▶ _Assigned task_
The expected answer is the set of lines in the data below between the line holding "Hardware: 1 thread" and the line holding "Estimate the wall time of this run.", inclusive, written out exactly.

--

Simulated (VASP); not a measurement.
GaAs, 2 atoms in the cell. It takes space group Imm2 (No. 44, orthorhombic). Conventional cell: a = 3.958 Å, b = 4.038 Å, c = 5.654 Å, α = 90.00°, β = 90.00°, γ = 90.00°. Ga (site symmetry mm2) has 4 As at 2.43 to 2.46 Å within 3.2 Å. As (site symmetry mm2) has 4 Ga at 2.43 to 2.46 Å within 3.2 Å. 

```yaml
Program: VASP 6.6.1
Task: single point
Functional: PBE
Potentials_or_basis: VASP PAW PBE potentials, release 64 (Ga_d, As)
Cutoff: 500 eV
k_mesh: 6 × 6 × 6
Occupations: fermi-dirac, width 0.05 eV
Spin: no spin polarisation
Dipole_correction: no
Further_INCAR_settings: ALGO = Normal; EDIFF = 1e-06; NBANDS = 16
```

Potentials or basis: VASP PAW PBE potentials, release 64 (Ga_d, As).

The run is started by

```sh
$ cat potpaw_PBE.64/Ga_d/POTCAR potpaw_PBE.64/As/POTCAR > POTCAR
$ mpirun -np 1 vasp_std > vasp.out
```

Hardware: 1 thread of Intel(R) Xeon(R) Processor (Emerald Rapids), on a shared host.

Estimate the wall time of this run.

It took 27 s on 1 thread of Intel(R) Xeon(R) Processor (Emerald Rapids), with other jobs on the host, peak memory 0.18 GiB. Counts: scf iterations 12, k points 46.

--

▶ _Written reply_
Hardware: 1 thread of Intel(R) Xeon(R) Processor (Emerald Rapids), on a shared host.

Estimate the wall time of this run.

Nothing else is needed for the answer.